Action item:
Every entry needs to be given again exactly as it reads.

________________________________________

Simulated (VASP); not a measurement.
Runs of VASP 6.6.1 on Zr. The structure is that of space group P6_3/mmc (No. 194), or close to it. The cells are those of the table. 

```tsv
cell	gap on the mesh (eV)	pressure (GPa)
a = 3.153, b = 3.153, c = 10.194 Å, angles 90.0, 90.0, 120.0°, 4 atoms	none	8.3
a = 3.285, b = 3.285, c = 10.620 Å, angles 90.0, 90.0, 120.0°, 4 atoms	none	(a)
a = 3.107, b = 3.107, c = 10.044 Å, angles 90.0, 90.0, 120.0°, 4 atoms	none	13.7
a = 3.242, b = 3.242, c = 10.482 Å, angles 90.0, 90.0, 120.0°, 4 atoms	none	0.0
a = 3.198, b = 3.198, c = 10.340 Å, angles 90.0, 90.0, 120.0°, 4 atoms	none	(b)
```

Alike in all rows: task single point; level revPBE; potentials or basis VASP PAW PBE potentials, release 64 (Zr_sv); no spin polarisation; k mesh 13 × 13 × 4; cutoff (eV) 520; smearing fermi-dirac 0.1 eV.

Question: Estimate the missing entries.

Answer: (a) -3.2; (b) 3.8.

________________________________________

Solution:
Simulated (VASP); not a measurement.
Runs of VASP 6.6.1 on Zr. The structure is that of space group P6_3/mmc (No. 194), or close to it. The cells are those of the table. 

```tsv
cell	gap on the mesh (eV)	pressure (GPa)
a = 3.153, b = 3.153, c = 10.194 Å, angles 90.0, 90.0, 120.0°, 4 atoms	none	8.3
a = 3.285, b = 3.285, c = 10.620 Å, angles 90.0, 90.0, 120.0°, 4 atoms	none	(a)
a = 3.107, b = 3.107, c = 10.044 Å, angles 90.0, 90.0, 120.0°, 4 atoms	none	13.7
a = 3.242, b = 3.242, c = 10.482 Å, angles 90.0, 90.0, 120.0°, 4 atoms	none	0.0
a = 3.198, b = 3.198, c = 10.340 Å, angles 90.0, 90.0, 120.0°, 4 atoms	none	(b)
```

Alike in all rows: task single point; level revPBE; potentials or basis VASP PAW PBE potentials, release 64 (Zr_sv); no spin polarisation; k mesh 13 × 13 × 4; cutoff (eV) 520; smearing fermi-dirac 0.1 eV.

Question: Estimate the missing entries.

Answer: (a) -3.2; (b) 3.8.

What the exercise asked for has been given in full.